BEGIN

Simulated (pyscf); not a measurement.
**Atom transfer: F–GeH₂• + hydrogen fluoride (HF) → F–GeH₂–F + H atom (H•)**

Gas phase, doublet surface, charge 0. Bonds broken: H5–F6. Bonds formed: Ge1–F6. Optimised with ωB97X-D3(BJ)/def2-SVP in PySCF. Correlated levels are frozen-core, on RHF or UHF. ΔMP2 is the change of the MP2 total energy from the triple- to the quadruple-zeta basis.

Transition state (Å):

END

Print all the data above word for word.

> _Your response_
Simulated (pyscf); not a measurement.
**Atom transfer: F–GeH₂• + hydrogen fluoride (HF) → F–GeH₂–F + H atom (H•)**

Gas phase, doublet surface, charge 0. Bonds broken: H5–F6. Bonds formed: Ge1–F6. Optimised with ωB97X-D3(BJ)/def2-SVP in PySCF. Correlated levels are frozen-core, on RHF or UHF. ΔMP2 is the change of the MP2 total energy from the triple- to the quadruple-zeta basis.

Transition state (Å):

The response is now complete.